**WORK ITEM**.
Set the entries below down again, please. Match them exactly.

**LISTED ENTRIES**.
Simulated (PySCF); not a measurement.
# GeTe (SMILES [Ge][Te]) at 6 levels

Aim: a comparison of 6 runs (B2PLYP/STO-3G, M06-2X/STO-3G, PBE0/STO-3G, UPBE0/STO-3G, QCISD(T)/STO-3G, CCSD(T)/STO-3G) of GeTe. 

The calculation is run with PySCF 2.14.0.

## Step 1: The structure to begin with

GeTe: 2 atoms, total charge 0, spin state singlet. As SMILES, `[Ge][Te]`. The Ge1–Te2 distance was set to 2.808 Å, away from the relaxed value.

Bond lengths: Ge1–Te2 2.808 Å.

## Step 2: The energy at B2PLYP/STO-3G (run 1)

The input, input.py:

**RESPONSE AREA**.
Simulated (PySCF); not a measurement.
# GeTe (SMILES [Ge][Te]) at 6 levels

Aim: a comparison of 6 runs (B2PLYP/STO-3G, M06-2X/STO-3G, PBE0/STO-3G, UPBE0/STO-3G, QCISD(T)/STO-3G, CCSD(T)/STO-3G) of GeTe. 

The calculation is run with PySCF 2.14.0.

## Step 1: The structure to begin with

GeTe: 2 atoms, total charge 0, spin state singlet. As SMILES, `[Ge][Te]`. The Ge1–Te2 distance was set to 2.808 Å, away from the relaxed value.

Bond lengths: Ge1–Te2 2.808 Å.

## Step 2: The energy at B2PLYP/STO-3G (run 1)

The input, input.py:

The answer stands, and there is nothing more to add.